== == ==
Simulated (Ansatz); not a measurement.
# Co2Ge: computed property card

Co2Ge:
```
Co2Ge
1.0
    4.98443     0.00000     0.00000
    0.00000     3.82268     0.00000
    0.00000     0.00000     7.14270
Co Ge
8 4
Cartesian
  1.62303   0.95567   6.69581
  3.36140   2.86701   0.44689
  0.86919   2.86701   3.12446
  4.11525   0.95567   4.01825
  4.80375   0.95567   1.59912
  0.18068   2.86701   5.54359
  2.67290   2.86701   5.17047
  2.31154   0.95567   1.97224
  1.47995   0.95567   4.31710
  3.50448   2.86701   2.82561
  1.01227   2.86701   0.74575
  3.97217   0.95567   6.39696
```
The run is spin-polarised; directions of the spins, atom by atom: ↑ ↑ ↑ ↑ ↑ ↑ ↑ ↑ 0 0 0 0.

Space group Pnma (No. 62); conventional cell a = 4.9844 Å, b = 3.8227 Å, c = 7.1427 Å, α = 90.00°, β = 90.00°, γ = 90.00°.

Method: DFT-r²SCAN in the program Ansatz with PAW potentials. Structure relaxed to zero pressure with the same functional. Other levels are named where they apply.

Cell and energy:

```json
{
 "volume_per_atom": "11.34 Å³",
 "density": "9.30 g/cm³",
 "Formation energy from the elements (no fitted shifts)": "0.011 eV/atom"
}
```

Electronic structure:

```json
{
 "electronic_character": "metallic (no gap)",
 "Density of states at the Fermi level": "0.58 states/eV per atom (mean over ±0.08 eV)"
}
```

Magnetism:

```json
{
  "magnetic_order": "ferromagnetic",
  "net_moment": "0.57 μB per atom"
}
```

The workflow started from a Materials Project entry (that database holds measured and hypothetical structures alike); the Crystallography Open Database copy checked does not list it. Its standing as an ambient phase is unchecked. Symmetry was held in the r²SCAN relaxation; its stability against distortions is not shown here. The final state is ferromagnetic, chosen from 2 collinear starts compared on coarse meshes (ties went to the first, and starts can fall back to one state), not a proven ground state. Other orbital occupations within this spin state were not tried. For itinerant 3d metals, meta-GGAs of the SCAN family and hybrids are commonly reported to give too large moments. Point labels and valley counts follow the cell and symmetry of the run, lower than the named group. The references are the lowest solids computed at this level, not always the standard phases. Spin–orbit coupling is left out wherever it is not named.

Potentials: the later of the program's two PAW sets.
== == ==

### ACTION ITEM
Your output should be the listing's lines, exact and complete, from its first line to the line that contains "Space group Pnma", inclusive.

### EXERCISE RESULT
Simulated (Ansatz); not a measurement.
# Co2Ge: computed property card

Co2Ge:
```
Co2Ge
1.0
    4.98443     0.00000     0.00000
    0.00000     3.82268     0.00000
    0.00000     0.00000     7.14270
Co Ge
8 4
Cartesian
  1.62303   0.95567   6.69581
  3.36140   2.86701   0.44689
  0.86919   2.86701   3.12446
  4.11525   0.95567   4.01825
  4.80375   0.95567   1.59912
  0.18068   2.86701   5.54359
  2.67290   2.86701   5.17047
  2.31154   0.95567   1.97224
  1.47995   0.95567   4.31710
  3.50448   2.86701   2.82561
  1.01227   2.86701   0.74575
  3.97217   0.95567   6.39696
```
The run is spin-polarised; directions of the spins, atom by atom: ↑ ↑ ↑ ↑ ↑ ↑ ↑ ↑ 0 0 0 0.

Space group Pnma (No. 62); conventional cell a = 4.9844 Å, b = 3.8227 Å, c = 7.1427 Å, α = 90.00°, β = 90.00°, γ = 90.00°.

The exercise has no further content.